→ Activity: For the material below, return exactly the lines starting at the line containing "Fig. 1: The" and ending at the line containing "The first line", both ends included, and no others.

→ Listed records:
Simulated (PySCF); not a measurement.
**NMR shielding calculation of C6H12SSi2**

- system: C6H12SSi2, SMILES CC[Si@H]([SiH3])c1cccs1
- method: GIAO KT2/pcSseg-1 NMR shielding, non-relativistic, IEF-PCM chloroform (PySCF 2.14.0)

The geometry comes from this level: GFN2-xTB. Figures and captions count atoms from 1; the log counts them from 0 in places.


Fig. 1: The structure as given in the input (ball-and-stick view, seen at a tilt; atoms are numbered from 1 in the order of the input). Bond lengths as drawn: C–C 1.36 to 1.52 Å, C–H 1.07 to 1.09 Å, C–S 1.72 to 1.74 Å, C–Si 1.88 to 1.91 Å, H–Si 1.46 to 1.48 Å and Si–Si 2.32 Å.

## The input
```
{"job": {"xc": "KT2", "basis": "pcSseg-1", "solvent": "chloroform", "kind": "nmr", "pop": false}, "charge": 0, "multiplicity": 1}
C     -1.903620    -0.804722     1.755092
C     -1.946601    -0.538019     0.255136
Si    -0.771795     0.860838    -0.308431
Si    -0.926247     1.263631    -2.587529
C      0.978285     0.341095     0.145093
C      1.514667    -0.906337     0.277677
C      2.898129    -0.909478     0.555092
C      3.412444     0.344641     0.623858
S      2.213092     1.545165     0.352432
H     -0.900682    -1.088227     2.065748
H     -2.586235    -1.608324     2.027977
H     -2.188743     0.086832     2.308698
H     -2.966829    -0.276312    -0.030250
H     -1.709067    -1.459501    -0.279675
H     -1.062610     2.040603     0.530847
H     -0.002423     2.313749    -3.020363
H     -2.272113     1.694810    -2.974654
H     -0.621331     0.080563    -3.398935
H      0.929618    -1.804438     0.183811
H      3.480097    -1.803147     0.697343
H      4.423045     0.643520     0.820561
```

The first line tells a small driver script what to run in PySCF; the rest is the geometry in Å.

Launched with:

→ Response box:
Fig. 1: The structure as given in the input (ball-and-stick view, seen at a tilt; atoms are numbered from 1 in the order of the input). Bond lengths as drawn: C–C 1.36 to 1.52 Å, C–H 1.07 to 1.09 Å, C–S 1.72 to 1.74 Å, C–Si 1.88 to 1.91 Å, H–Si 1.46 to 1.48 Å and Si–Si 2.32 Å.

## The input
```
{"job": {"xc": "KT2", "basis": "pcSseg-1", "solvent": "chloroform", "kind": "nmr", "pop": false}, "charge": 0, "multiplicity": 1}
C     -1.903620    -0.804722     1.755092
C     -1.946601    -0.538019     0.255136
Si    -0.771795     0.860838    -0.308431
Si    -0.926247     1.263631    -2.587529
C      0.978285     0.341095     0.145093
C      1.514667    -0.906337     0.277677
C      2.898129    -0.909478     0.555092
C      3.412444     0.344641     0.623858
S      2.213092     1.545165     0.352432
H     -0.900682    -1.088227     2.065748
H     -2.586235    -1.608324     2.027977
H     -2.188743     0.086832     2.308698
H     -2.966829    -0.276312    -0.030250
H     -1.709067    -1.459501    -0.279675
H     -1.062610     2.040603     0.530847
H     -0.002423     2.313749    -3.020363
H     -2.272113     1.694810    -2.974654
H     -0.621331     0.080563    -3.398935
H      0.929618    -1.804438     0.183811
H      3.480097    -1.803147     0.697343
H      4.423045     0.643520     0.820561
```

The first line tells a small driver script what to run in PySCF; the rest is the geometry in Å.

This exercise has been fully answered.